* WORK TASK *
Beginning with the first line below, please restate each line exactly, down to and including the line containing "The gap is indirect, 2.75".

* MATERIAL SUPPLIED *
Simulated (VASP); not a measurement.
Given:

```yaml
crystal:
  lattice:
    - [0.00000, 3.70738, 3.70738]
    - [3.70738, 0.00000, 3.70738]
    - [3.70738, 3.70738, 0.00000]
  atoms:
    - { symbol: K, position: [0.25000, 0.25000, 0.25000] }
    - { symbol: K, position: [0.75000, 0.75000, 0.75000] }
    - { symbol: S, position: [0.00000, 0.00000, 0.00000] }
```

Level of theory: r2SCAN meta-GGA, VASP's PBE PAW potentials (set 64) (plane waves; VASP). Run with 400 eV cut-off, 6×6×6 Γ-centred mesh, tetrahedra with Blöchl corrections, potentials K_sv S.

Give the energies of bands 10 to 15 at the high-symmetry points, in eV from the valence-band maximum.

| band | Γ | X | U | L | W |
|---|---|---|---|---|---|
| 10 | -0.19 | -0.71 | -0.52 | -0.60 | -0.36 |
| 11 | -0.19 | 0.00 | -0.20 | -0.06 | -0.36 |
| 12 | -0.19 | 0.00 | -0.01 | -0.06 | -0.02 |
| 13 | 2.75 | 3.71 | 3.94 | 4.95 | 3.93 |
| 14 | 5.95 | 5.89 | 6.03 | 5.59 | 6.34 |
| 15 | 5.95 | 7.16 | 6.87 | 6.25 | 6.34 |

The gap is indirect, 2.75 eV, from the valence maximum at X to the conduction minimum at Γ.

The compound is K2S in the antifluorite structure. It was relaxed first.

* YOUR SOLUTION *
Simulated (VASP); not a measurement.
Given:

```yaml
crystal:
  lattice:
    - [0.00000, 3.70738, 3.70738]
    - [3.70738, 0.00000, 3.70738]
    - [3.70738, 3.70738, 0.00000]
  atoms:
    - { symbol: K, position: [0.25000, 0.25000, 0.25000] }
    - { symbol: K, position: [0.75000, 0.75000, 0.75000] }
    - { symbol: S, position: [0.00000, 0.00000, 0.00000] }
```

Level of theory: r2SCAN meta-GGA, VASP's PBE PAW potentials (set 64) (plane waves; VASP). Run with 400 eV cut-off, 6×6×6 Γ-centred mesh, tetrahedra with Blöchl corrections, potentials K_sv S.

Give the energies of bands 10 to 15 at the high-symmetry points, in eV from the valence-band maximum.

| band | Γ | X | U | L | W |
|---|---|---|---|---|---|
| 10 | -0.19 | -0.71 | -0.52 | -0.60 | -0.36 |
| 11 | -0.19 | 0.00 | -0.20 | -0.06 | -0.36 |
| 12 | -0.19 | 0.00 | -0.01 | -0.06 | -0.02 |
| 13 | 2.75 | 3.71 | 3.94 | 4.95 | 3.93 |
| 14 | 5.95 | 5.89 | 6.03 | 5.59 | 6.34 |
| 15 | 5.95 | 7.16 | 6.87 | 6.25 | 6.34 |

The gap is indirect, 2.75 eV, from the valence maximum at X to the conduction minimum at Γ.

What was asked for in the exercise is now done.